# [Excerpted data]
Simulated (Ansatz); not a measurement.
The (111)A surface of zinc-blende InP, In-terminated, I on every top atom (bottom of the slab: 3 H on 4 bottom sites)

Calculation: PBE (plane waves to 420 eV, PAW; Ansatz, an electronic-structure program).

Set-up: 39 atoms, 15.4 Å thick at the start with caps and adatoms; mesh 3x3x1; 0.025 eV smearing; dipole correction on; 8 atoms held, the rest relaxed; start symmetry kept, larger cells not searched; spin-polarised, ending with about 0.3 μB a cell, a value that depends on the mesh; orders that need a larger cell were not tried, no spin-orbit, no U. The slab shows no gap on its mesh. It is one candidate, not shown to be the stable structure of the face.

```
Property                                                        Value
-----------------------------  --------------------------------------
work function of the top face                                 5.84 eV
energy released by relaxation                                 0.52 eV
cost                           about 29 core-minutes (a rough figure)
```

# [Work instruction]
Give back all of the entries above, unchanged in every word.

# [Response]
Simulated (Ansatz); not a measurement.
The (111)A surface of zinc-blende InP, In-terminated, I on every top atom (bottom of the slab: 3 H on 4 bottom sites)

Calculation: PBE (plane waves to 420 eV, PAW; Ansatz, an electronic-structure program).

Set-up: 39 atoms, 15.4 Å thick at the start with caps and adatoms; mesh 3x3x1; 0.025 eV smearing; dipole correction on; 8 atoms held, the rest relaxed; start symmetry kept, larger cells not searched; spin-polarised, ending with about 0.3 μB a cell, a value that depends on the mesh; orders that need a larger cell were not tried, no spin-orbit, no U. The slab shows no gap on its mesh. It is one candidate, not shown to be the stable structure of the face.

```
Property                                                        Value
-----------------------------  --------------------------------------
work function of the top face                                 5.84 eV
energy released by relaxation                                 0.52 eV
cost                           about 29 core-minutes (a rough figure)
```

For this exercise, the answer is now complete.